* _Activity_:
Each line from the beginning of the data below through the line containing "Å³/atom | note |" should be repeated exactly, please.

* _Information_:
╭──
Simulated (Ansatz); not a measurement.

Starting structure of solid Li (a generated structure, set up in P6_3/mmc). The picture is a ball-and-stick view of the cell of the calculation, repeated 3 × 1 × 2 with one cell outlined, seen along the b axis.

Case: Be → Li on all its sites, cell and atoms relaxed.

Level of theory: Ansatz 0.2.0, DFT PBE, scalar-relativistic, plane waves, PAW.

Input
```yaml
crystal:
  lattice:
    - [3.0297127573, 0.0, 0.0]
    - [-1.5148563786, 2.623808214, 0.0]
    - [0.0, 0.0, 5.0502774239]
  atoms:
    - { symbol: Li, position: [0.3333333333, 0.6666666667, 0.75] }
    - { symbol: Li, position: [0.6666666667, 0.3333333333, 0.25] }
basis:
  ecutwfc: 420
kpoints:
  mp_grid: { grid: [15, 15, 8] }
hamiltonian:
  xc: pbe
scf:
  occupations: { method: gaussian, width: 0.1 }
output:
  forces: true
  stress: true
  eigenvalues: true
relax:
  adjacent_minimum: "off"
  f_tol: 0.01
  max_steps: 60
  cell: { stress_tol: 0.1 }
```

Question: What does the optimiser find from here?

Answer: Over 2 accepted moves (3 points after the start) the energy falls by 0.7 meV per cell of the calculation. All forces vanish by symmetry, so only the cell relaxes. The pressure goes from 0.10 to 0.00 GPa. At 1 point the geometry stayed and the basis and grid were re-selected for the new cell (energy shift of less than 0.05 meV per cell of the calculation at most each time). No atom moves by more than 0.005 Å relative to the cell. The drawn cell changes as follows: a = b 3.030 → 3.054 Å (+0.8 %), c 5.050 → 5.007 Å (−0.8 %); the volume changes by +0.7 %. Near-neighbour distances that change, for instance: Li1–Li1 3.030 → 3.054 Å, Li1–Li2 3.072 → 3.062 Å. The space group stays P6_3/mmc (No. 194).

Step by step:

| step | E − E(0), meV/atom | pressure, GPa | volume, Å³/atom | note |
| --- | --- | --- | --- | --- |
╰──

* _Written answer_:
Simulated (Ansatz); not a measurement.

Starting structure of solid Li (a generated structure, set up in P6_3/mmc). The picture is a ball-and-stick view of the cell of the calculation, repeated 3 × 1 × 2 with one cell outlined, seen along the b axis.

Case: Be → Li on all its sites, cell and atoms relaxed.

Level of theory: Ansatz 0.2.0, DFT PBE, scalar-relativistic, plane waves, PAW.

Input
```yaml
crystal:
  lattice:
    - [3.0297127573, 0.0, 0.0]
    - [-1.5148563786, 2.623808214, 0.0]
    - [0.0, 0.0, 5.0502774239]
  atoms:
    - { symbol: Li, position: [0.3333333333, 0.6666666667, 0.75] }
    - { symbol: Li, position: [0.6666666667, 0.3333333333, 0.25] }
basis:
  ecutwfc: 420
kpoints:
  mp_grid: { grid: [15, 15, 8] }
hamiltonian:
  xc: pbe
scf:
  occupations: { method: gaussian, width: 0.1 }
output:
  forces: true
  stress: true
  eigenvalues: true
relax:
  adjacent_minimum: "off"
  f_tol: 0.01
  max_steps: 60
  cell: { stress_tol: 0.1 }
```

Question: What does the optimiser find from here?

Answer: Over 2 accepted moves (3 points after the start) the energy falls by 0.7 meV per cell of the calculation. All forces vanish by symmetry, so only the cell relaxes. The pressure goes from 0.10 to 0.00 GPa. At 1 point the geometry stayed and the basis and grid were re-selected for the new cell (energy shift of less than 0.05 meV per cell of the calculation at most each time). No atom moves by more than 0.005 Å relative to the cell. The drawn cell changes as follows: a = b 3.030 → 3.054 Å (+0.8 %), c 5.050 → 5.007 Å (−0.8 %); the volume changes by +0.7 %. Near-neighbour distances that change, for instance: Li1–Li1 3.030 → 3.054 Å, Li1–Li2 3.072 → 3.062 Å. The space group stays P6_3/mmc (No. 194).

Step by step:

| step | E − E(0), meV/atom | pressure, GPa | volume, Å³/atom | note |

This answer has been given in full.